* **MATERIAL PROVIDED**:
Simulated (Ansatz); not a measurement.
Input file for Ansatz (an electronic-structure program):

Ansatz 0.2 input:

* **WORK TASK**: Write the material above out in full, exactly as it reads.

* **WORKED SOLUTION**:
Simulated (Ansatz); not a measurement.
Input file for Ansatz (an electronic-structure program):

Ansatz 0.2 input:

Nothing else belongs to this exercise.